Records supplied
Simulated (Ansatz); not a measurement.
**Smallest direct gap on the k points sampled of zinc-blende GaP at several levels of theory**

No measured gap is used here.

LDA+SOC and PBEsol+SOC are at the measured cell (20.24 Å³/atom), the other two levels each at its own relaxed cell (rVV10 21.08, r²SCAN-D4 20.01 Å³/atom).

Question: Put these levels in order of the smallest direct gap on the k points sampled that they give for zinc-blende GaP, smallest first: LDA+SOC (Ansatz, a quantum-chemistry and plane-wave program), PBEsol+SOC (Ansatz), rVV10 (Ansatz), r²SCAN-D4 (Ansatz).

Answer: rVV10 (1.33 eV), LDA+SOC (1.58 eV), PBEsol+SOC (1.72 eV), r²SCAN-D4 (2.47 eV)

Work task
Please set down again, word for word, only the lines from the start of the entries through the line with "Question: Put these", both ends included.

Your response
Simulated (Ansatz); not a measurement.
**Smallest direct gap on the k points sampled of zinc-blende GaP at several levels of theory**

No measured gap is used here.

LDA+SOC and PBEsol+SOC are at the measured cell (20.24 Å³/atom), the other two levels each at its own relaxed cell (rVV10 21.08, r²SCAN-D4 20.01 Å³/atom).

Question: Put these levels in order of the smallest direct gap on the k points sampled that they give for zinc-blende GaP, smallest first: LDA+SOC (Ansatz, a quantum-chemistry and plane-wave program), PBEsol+SOC (Ansatz), rVV10 (Ansatz), r²SCAN-D4 (Ansatz).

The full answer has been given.